Work item
What is needed is an exact copy of the lines in the listing below, from the one with "Chosen: 7; the" up to and including the one with "throughout | 0 | 3267 |", with no other lines.

*** Data for analysis ***

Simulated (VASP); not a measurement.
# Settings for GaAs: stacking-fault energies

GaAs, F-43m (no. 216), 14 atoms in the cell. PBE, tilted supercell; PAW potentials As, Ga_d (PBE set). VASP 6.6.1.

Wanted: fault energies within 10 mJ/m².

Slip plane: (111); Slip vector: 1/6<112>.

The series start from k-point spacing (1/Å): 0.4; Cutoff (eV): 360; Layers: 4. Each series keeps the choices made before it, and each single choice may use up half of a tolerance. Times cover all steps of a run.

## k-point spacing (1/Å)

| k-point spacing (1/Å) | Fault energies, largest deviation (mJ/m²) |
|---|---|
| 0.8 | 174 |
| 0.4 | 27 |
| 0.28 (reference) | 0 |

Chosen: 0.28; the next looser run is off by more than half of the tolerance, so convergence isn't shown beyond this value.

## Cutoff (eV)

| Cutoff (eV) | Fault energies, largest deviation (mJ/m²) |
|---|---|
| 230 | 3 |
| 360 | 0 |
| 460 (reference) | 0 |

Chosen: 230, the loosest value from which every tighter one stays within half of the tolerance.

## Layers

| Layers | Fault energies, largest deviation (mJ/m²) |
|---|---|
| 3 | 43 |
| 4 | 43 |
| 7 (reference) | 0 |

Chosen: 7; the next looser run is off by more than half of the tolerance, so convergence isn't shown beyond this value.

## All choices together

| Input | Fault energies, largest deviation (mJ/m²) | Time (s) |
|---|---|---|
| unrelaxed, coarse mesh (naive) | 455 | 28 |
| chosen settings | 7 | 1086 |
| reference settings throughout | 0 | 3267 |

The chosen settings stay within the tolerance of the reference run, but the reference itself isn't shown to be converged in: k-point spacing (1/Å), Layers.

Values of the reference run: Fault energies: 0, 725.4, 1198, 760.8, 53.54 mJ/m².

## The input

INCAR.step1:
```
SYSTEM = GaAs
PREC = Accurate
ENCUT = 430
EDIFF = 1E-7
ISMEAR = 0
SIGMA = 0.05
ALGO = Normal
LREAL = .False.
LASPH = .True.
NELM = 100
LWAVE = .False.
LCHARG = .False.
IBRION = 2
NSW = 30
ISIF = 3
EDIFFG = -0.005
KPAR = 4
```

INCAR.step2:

***

Exercise result
Chosen: 7; the next looser run is off by more than half of the tolerance, so convergence isn't shown beyond this value.

## All choices together

| Input | Fault energies, largest deviation (mJ/m²) | Time (s) |
|---|---|---|
| unrelaxed, coarse mesh (naive) | 455 | 28 |
| chosen settings | 7 | 1086 |
| reference settings throughout | 0 | 3267 |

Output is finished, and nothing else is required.